## Activity:
The required output is the complete data, repeated without alteration.

[Start of section]

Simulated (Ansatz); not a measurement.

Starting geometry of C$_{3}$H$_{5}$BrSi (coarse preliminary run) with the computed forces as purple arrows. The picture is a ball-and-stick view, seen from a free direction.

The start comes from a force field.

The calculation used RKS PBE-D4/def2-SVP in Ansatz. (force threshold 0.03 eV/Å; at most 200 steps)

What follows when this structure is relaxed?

[End of section]

## Expected answer:
Simulated (Ansatz); not a measurement.

Starting geometry of C$_{3}$H$_{5}$BrSi (coarse preliminary run) with the computed forces as purple arrows. The picture is a ball-and-stick view, seen from a free direction.

The start comes from a force field.

The calculation used RKS PBE-D4/def2-SVP in Ansatz. (force threshold 0.03 eV/Å; at most 200 steps)

What follows when this structure is relaxed?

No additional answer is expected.